__Action item__: Exactly and in full, give the records again.

__Records provided__:
*-*-*

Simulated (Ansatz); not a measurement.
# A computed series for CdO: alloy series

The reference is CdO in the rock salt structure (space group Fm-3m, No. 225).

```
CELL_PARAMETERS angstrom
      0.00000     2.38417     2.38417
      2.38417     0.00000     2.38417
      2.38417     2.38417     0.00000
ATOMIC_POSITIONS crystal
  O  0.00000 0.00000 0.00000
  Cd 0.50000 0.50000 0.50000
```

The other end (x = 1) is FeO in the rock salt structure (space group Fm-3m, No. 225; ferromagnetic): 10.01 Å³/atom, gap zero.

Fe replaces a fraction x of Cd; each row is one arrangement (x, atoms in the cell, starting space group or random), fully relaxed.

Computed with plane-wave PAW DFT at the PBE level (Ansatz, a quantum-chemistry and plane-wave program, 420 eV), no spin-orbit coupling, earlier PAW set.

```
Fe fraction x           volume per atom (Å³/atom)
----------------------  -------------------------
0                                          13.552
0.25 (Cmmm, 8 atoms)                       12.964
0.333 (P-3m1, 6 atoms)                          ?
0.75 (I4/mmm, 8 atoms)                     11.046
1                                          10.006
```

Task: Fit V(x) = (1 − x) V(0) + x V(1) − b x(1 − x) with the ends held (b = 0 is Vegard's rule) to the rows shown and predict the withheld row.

*-*-*

__Written solution__:
Simulated (Ansatz); not a measurement.
# A computed series for CdO: alloy series

The reference is CdO in the rock salt structure (space group Fm-3m, No. 225).

```
CELL_PARAMETERS angstrom
      0.00000     2.38417     2.38417
      2.38417     0.00000     2.38417
      2.38417     2.38417     0.00000
ATOMIC_POSITIONS crystal
  O  0.00000 0.00000 0.00000
  Cd 0.50000 0.50000 0.50000
```

The other end (x = 1) is FeO in the rock salt structure (space group Fm-3m, No. 225; ferromagnetic): 10.01 Å³/atom, gap zero.

Fe replaces a fraction x of Cd; each row is one arrangement (x, atoms in the cell, starting space group or random), fully relaxed.

Computed with plane-wave PAW DFT at the PBE level (Ansatz, a quantum-chemistry and plane-wave program, 420 eV), no spin-orbit coupling, earlier PAW set.

```
Fe fraction x           volume per atom (Å³/atom)
----------------------  -------------------------
0                                          13.552
0.25 (Cmmm, 8 atoms)                       12.964
0.333 (P-3m1, 6 atoms)                          ?
0.75 (I4/mmm, 8 atoms)                     11.046
1                                          10.006
```

Task: Fit V(x) = (1 − x) V(0) + x V(1) − b x(1 − x) with the ends held (b = 0 is Vegard's rule) to the rows shown and predict the withheld row.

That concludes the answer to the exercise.